(Recorded data Opens)

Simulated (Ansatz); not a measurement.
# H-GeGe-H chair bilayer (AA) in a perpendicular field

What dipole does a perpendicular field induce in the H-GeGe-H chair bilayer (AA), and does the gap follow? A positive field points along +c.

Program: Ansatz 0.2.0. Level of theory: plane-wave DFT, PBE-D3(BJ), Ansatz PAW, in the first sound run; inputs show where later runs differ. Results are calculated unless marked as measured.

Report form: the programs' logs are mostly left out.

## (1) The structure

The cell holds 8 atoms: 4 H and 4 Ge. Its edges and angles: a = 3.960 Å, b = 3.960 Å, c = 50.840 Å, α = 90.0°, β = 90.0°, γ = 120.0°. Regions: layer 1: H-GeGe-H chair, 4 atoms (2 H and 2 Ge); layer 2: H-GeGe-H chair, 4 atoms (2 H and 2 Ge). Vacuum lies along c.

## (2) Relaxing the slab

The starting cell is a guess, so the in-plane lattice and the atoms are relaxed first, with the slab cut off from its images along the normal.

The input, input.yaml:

(Recorded data Closes)

— Assignment —
Every word of every entry must be returned as it appears.

— Task result —
Simulated (Ansatz); not a measurement.
# H-GeGe-H chair bilayer (AA) in a perpendicular field

What dipole does a perpendicular field induce in the H-GeGe-H chair bilayer (AA), and does the gap follow? A positive field points along +c.

Program: Ansatz 0.2.0. Level of theory: plane-wave DFT, PBE-D3(BJ), Ansatz PAW, in the first sound run; inputs show where later runs differ. Results are calculated unless marked as measured.

Report form: the programs' logs are mostly left out.

## (1) The structure

The cell holds 8 atoms: 4 H and 4 Ge. Its edges and angles: a = 3.960 Å, b = 3.960 Å, c = 50.840 Å, α = 90.0°, β = 90.0°, γ = 120.0°. Regions: layer 1: H-GeGe-H chair, 4 atoms (2 H and 2 Ge); layer 2: H-GeGe-H chair, 4 atoms (2 H and 2 Ge). Vacuum lies along c.

## (2) Relaxing the slab

The starting cell is a guess, so the in-plane lattice and the atoms are relaxed first, with the slab cut off from its images along the normal.

The input, input.yaml:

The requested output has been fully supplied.